**ACTIVITY:** Copy the first line of the material below and every later line through the line containing "A: Valence offset: -5.57", without any other output.

**THE DATA:**
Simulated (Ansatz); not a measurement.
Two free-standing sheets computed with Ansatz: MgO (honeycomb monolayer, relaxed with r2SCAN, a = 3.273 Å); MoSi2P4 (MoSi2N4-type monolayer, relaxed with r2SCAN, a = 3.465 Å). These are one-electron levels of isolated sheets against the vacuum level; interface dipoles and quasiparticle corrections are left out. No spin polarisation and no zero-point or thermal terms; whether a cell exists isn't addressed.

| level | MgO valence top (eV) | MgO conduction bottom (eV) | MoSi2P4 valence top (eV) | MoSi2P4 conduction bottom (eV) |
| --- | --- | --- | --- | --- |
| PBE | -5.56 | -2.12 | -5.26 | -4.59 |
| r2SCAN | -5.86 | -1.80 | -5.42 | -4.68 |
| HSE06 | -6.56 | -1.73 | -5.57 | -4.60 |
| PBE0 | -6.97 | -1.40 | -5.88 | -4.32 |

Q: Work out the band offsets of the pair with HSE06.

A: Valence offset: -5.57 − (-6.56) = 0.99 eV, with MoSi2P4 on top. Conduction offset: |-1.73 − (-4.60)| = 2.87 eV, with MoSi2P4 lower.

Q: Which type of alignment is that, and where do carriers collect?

**SOLUTION:**
Simulated (Ansatz); not a measurement.
Two free-standing sheets computed with Ansatz: MgO (honeycomb monolayer, relaxed with r2SCAN, a = 3.273 Å); MoSi2P4 (MoSi2N4-type monolayer, relaxed with r2SCAN, a = 3.465 Å). These are one-electron levels of isolated sheets against the vacuum level; interface dipoles and quasiparticle corrections are left out. No spin polarisation and no zero-point or thermal terms; whether a cell exists isn't addressed.

| level | MgO valence top (eV) | MgO conduction bottom (eV) | MoSi2P4 valence top (eV) | MoSi2P4 conduction bottom (eV) |
| --- | --- | --- | --- | --- |
| PBE | -5.56 | -2.12 | -5.26 | -4.59 |
| r2SCAN | -5.86 | -1.80 | -5.42 | -4.68 |
| HSE06 | -6.56 | -1.73 | -5.57 | -4.60 |
| PBE0 | -6.97 | -1.40 | -5.88 | -4.32 |

Q: Work out the band offsets of the pair with HSE06.

A: Valence offset: -5.57 − (-6.56) = 0.99 eV, with MoSi2P4 on top. Conduction offset: |-1.73 − (-4.60)| = 2.87 eV, with MoSi2P4 lower.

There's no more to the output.